- **WORK ITEM**
Exact repetition is required: output every record in full.

- **RECORDS SUPPLIED**
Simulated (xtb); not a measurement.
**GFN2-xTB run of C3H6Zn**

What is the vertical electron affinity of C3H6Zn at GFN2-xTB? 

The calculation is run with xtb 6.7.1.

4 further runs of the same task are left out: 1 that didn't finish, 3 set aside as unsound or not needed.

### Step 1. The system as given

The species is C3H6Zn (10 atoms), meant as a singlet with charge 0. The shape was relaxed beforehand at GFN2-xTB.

- **YOUR SOLUTION**
Simulated (xtb); not a measurement.
**GFN2-xTB run of C3H6Zn**

What is the vertical electron affinity of C3H6Zn at GFN2-xTB? 

The calculation is run with xtb 6.7.1.

4 further runs of the same task are left out: 1 that didn't finish, 3 set aside as unsound or not needed.

### Step 1. The system as given

The species is C3H6Zn (10 atoms), meant as a singlet with charge 0. The shape was relaxed beforehand at GFN2-xTB.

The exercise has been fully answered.